→ **Work task**
Reproduce the material that follows, please, but only from its first line to the line containing "Method: RKS PBE0-D4/def2-TZVPP in Ansatz.", inclusive.

===============
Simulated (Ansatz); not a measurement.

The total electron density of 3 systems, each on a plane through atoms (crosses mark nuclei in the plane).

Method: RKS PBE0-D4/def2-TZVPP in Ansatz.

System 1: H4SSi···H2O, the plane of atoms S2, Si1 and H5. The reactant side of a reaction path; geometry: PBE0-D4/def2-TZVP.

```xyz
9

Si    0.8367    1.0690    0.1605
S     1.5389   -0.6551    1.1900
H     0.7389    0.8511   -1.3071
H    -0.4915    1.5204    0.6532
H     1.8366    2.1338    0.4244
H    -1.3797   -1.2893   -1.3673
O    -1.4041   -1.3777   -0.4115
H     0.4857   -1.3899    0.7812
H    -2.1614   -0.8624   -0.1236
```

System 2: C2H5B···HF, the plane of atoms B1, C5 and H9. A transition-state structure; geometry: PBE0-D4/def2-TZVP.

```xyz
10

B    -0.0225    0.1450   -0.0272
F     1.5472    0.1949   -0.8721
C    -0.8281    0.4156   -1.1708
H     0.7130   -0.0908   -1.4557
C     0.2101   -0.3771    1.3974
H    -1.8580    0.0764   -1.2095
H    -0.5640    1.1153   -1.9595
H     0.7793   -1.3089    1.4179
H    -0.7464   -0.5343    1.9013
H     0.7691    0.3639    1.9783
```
===============

→ **Solution**
Simulated (Ansatz); not a measurement.

The total electron density of 3 systems, each on a plane through atoms (crosses mark nuclei in the plane).

Method: RKS PBE0-D4/def2-TZVPP in Ansatz.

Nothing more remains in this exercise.